■ EXTRACTED DATA:
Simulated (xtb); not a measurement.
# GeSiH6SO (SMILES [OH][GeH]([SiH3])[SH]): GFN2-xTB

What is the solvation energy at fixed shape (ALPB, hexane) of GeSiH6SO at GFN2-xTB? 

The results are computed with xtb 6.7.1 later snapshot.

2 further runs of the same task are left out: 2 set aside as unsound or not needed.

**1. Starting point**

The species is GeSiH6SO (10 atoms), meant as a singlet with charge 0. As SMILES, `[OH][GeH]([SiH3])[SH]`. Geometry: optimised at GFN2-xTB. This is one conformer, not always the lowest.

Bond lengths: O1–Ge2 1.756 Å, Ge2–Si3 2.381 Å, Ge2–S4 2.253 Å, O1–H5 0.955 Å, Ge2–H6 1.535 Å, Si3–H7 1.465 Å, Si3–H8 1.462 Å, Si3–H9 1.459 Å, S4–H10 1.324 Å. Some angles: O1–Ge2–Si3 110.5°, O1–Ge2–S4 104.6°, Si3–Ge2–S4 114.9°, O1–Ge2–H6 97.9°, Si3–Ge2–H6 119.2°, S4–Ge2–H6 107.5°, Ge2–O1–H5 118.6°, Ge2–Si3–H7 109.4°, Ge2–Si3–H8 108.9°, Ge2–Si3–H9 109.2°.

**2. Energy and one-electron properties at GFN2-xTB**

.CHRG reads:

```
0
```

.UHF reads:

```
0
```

■ ACTION ITEM: Starting at the line that contains "# GeSiH6SO (SMILES" and stopping after the line that contains "Bond lengths: O1–Ge2", write out every line exactly as it appears above, and no other line.

■ RESPONSE AREA:
# GeSiH6SO (SMILES [OH][GeH]([SiH3])[SH]): GFN2-xTB

What is the solvation energy at fixed shape (ALPB, hexane) of GeSiH6SO at GFN2-xTB? 

The results are computed with xtb 6.7.1 later snapshot.

2 further runs of the same task are left out: 2 set aside as unsound or not needed.

**1. Starting point**

The species is GeSiH6SO (10 atoms), meant as a singlet with charge 0. As SMILES, `[OH][GeH]([SiH3])[SH]`. Geometry: optimised at GFN2-xTB. This is one conformer, not always the lowest.

Bond lengths: O1–Ge2 1.756 Å, Ge2–Si3 2.381 Å, Ge2–S4 2.253 Å, O1–H5 0.955 Å, Ge2–H6 1.535 Å, Si3–H7 1.465 Å, Si3–H8 1.462 Å, Si3–H9 1.459 Å, S4–H10 1.324 Å. Some angles: O1–Ge2–Si3 110.5°, O1–Ge2–S4 104.6°, Si3–Ge2–S4 114.9°, O1–Ge2–H6 97.9°, Si3–Ge2–H6 119.2°, S4–Ge2–H6 107.5°, Ge2–O1–H5 118.6°, Ge2–Si3–H7 109.4°, Ge2–Si3–H8 108.9°, Ge2–Si3–H9 109.2°.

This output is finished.